**Task item**
Exactly as they appear, restate the lines of the material, from the first through the one containing "- Spin: spinor".

**Source data**
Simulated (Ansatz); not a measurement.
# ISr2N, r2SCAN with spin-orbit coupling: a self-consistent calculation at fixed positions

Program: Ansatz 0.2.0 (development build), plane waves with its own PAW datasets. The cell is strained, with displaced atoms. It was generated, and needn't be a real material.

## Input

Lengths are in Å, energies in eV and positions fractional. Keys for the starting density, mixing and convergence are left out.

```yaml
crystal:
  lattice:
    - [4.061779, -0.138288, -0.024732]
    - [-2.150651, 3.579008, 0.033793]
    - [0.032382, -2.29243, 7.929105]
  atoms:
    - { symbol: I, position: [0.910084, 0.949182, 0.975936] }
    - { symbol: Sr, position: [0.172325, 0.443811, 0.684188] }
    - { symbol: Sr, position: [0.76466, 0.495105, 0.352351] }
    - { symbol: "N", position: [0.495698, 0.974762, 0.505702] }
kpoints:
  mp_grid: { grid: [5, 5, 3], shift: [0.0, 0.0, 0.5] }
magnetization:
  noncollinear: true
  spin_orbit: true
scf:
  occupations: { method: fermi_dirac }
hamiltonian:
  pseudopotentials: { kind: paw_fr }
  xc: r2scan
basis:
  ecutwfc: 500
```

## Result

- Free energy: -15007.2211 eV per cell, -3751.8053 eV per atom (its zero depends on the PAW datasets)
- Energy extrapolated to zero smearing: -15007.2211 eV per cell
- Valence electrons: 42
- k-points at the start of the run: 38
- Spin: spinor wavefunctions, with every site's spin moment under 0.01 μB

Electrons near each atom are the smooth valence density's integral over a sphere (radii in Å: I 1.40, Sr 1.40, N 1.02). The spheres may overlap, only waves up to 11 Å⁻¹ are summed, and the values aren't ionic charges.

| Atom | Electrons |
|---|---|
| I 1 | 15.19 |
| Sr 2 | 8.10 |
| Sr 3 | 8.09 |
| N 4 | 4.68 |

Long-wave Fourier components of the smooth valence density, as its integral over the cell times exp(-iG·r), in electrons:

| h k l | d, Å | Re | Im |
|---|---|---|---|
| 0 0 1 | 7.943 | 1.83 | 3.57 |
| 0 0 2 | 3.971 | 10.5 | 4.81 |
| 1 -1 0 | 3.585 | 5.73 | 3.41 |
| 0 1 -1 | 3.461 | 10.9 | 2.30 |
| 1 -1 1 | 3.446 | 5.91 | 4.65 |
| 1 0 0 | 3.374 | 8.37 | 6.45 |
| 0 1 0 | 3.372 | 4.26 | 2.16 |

**Worked solution**
Simulated (Ansatz); not a measurement.
# ISr2N, r2SCAN with spin-orbit coupling: a self-consistent calculation at fixed positions

Program: Ansatz 0.2.0 (development build), plane waves with its own PAW datasets. The cell is strained, with displaced atoms. It was generated, and needn't be a real material.

## Input

Lengths are in Å, energies in eV and positions fractional. Keys for the starting density, mixing and convergence are left out.

```yaml
crystal:
  lattice:
    - [4.061779, -0.138288, -0.024732]
    - [-2.150651, 3.579008, 0.033793]
    - [0.032382, -2.29243, 7.929105]
  atoms:
    - { symbol: I, position: [0.910084, 0.949182, 0.975936] }
    - { symbol: Sr, position: [0.172325, 0.443811, 0.684188] }
    - { symbol: Sr, position: [0.76466, 0.495105, 0.352351] }
    - { symbol: "N", position: [0.495698, 0.974762, 0.505702] }
kpoints:
  mp_grid: { grid: [5, 5, 3], shift: [0.0, 0.0, 0.5] }
magnetization:
  noncollinear: true
  spin_orbit: true
scf:
  occupations: { method: fermi_dirac }
hamiltonian:
  pseudopotentials: { kind: paw_fr }
  xc: r2scan
basis:
  ecutwfc: 500
```

## Result

- Free energy: -15007.2211 eV per cell, -3751.8053 eV per atom (its zero depends on the PAW datasets)
- Energy extrapolated to zero smearing: -15007.2211 eV per cell
- Valence electrons: 42
- k-points at the start of the run: 38
- Spin: spinor wavefunctions, with every site's spin moment under 0.01 μB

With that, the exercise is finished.